- [ACTION ITEM] Could every entry be set down once more, exactly as given?

=-=-=
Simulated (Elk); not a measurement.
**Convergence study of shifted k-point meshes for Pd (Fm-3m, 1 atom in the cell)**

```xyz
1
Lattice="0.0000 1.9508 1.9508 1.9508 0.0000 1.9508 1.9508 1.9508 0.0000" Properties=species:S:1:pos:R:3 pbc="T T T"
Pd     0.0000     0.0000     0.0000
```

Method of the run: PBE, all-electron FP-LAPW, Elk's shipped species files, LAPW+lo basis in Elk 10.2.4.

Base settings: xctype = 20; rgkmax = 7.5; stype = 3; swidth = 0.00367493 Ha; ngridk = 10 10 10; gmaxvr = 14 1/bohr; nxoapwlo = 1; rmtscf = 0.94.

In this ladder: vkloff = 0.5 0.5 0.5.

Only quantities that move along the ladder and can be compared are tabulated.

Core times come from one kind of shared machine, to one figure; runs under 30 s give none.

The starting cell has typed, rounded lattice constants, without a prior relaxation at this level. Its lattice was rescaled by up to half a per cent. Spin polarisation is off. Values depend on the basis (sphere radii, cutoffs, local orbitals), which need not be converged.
=-=-=

- [RESULT]
Simulated (Elk); not a measurement.
**Convergence study of shifted k-point meshes for Pd (Fm-3m, 1 atom in the cell)**

```xyz
1
Lattice="0.0000 1.9508 1.9508 1.9508 0.0000 1.9508 1.9508 1.9508 0.0000" Properties=species:S:1:pos:R:3 pbc="T T T"
Pd     0.0000     0.0000     0.0000
```

Method of the run: PBE, all-electron FP-LAPW, Elk's shipped species files, LAPW+lo basis in Elk 10.2.4.

Base settings: xctype = 20; rgkmax = 7.5; stype = 3; swidth = 0.00367493 Ha; ngridk = 10 10 10; gmaxvr = 14 1/bohr; nxoapwlo = 1; rmtscf = 0.94.

In this ladder: vkloff = 0.5 0.5 0.5.

Only quantities that move along the ladder and can be compared are tabulated.

Core times come from one kind of shared machine, to one figure; runs under 30 s give none.

The starting cell has typed, rounded lattice constants, without a prior relaxation at this level. Its lattice was rescaled by up to half a per cent. Spin polarisation is off. Values depend on the basis (sphere radii, cutoffs, local orbitals), which need not be converged.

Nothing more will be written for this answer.